☆ ☆ ☆ ☆ ☆ ☆ ☆

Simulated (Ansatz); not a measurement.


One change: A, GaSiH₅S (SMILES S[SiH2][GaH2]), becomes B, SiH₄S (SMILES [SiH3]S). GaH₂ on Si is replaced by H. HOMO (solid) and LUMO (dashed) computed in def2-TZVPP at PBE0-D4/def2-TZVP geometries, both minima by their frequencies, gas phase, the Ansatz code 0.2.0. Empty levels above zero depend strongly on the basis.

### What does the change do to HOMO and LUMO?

☆ ☆ ☆ ☆ ☆ ☆ ☆

WORK ITEM = Each line of the listing needs to be transcribed exactly.

WRITTEN RESPONSE =
Simulated (Ansatz); not a measurement.


One change: A, GaSiH₅S (SMILES S[SiH2][GaH2]), becomes B, SiH₄S (SMILES [SiH3]S). GaH₂ on Si is replaced by H. HOMO (solid) and LUMO (dashed) computed in def2-TZVPP at PBE0-D4/def2-TZVP geometries, both minima by their frequencies, gas phase, the Ansatz code 0.2.0. Empty levels above zero depend strongly on the basis.

### What does the change do to HOMO and LUMO?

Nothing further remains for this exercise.